**ACTIVITY:** Exact reproduction is required for all entries.

::::
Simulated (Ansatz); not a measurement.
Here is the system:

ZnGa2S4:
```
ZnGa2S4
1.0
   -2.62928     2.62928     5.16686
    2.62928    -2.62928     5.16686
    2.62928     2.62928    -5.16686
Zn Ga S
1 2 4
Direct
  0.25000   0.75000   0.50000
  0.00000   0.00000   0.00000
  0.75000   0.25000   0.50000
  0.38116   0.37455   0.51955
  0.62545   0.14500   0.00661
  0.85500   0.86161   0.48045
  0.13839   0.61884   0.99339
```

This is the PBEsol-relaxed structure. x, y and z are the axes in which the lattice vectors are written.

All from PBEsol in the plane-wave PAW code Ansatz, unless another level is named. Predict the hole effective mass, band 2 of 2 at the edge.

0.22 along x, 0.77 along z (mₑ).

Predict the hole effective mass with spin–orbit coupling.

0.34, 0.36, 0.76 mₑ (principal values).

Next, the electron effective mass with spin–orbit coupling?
::::

**EXPECTED ANSWER:**
Simulated (Ansatz); not a measurement.
Here is the system:

ZnGa2S4:
```
ZnGa2S4
1.0
   -2.62928     2.62928     5.16686
    2.62928    -2.62928     5.16686
    2.62928     2.62928    -5.16686
Zn Ga S
1 2 4
Direct
  0.25000   0.75000   0.50000
  0.00000   0.00000   0.00000
  0.75000   0.25000   0.50000
  0.38116   0.37455   0.51955
  0.62545   0.14500   0.00661
  0.85500   0.86161   0.48045
  0.13839   0.61884   0.99339
```

This is the PBEsol-relaxed structure. x, y and z are the axes in which the lattice vectors are written.

All from PBEsol in the plane-wave PAW code Ansatz, unless another level is named. Predict the hole effective mass, band 2 of 2 at the edge.

0.22 along x, 0.77 along z (mₑ).

Predict the hole effective mass with spin–orbit coupling.

0.34, 0.36, 0.76 mₑ (principal values).

Next, the electron effective mass with spin–orbit coupling?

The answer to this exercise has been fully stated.